## Data for analysis
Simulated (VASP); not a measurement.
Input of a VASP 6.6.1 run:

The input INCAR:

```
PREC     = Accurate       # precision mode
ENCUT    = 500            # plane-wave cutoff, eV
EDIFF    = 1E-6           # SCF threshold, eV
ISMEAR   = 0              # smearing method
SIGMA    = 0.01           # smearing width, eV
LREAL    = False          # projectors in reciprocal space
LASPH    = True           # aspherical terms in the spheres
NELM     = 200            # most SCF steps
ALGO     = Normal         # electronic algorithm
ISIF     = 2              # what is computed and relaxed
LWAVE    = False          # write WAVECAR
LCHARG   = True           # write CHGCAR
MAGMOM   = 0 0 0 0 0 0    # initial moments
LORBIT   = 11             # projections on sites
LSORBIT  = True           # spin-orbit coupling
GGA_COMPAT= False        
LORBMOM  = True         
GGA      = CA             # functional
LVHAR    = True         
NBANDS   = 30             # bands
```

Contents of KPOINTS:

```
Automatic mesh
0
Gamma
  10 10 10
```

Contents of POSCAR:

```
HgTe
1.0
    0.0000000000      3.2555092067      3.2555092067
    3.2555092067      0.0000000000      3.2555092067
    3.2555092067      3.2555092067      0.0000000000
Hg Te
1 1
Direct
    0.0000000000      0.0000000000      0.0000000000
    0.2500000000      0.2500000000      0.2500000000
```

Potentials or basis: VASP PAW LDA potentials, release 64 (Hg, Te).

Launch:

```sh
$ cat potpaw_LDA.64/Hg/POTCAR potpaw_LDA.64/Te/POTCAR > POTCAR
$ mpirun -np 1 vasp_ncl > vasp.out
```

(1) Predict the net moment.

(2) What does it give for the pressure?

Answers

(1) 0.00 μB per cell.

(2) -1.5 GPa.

## Work request
Your output is to be the lines of the listing, exact and complete, starting at the first and ending with the line that contains "(1) 0.00 μB per cell.".

## Exercise output
Simulated (VASP); not a measurement.
Input of a VASP 6.6.1 run:

The input INCAR:

```
PREC     = Accurate       # precision mode
ENCUT    = 500            # plane-wave cutoff, eV
EDIFF    = 1E-6           # SCF threshold, eV
ISMEAR   = 0              # smearing method
SIGMA    = 0.01           # smearing width, eV
LREAL    = False          # projectors in reciprocal space
LASPH    = True           # aspherical terms in the spheres
NELM     = 200            # most SCF steps
ALGO     = Normal         # electronic algorithm
ISIF     = 2              # what is computed and relaxed
LWAVE    = False          # write WAVECAR
LCHARG   = True           # write CHGCAR
MAGMOM   = 0 0 0 0 0 0    # initial moments
LORBIT   = 11             # projections on sites
LSORBIT  = True           # spin-orbit coupling
GGA_COMPAT= False        
LORBMOM  = True         
GGA      = CA             # functional
LVHAR    = True         
NBANDS   = 30             # bands
```

Contents of KPOINTS:

```
Automatic mesh
0
Gamma
  10 10 10
```

Contents of POSCAR:

```
HgTe
1.0
    0.0000000000      3.2555092067      3.2555092067
    3.2555092067      0.0000000000      3.2555092067
    3.2555092067      3.2555092067      0.0000000000
Hg Te
1 1
Direct
    0.0000000000      0.0000000000      0.0000000000
    0.2500000000      0.2500000000      0.2500000000
```

Potentials or basis: VASP PAW LDA potentials, release 64 (Hg, Te).

Launch:

```sh
$ cat potpaw_LDA.64/Hg/POTCAR potpaw_LDA.64/Te/POTCAR > POTCAR
$ mpirun -np 1 vasp_ncl > vasp.out
```

(1) Predict the net moment.

(2) What does it give for the pressure?

Answers

(1) 0.00 μB per cell.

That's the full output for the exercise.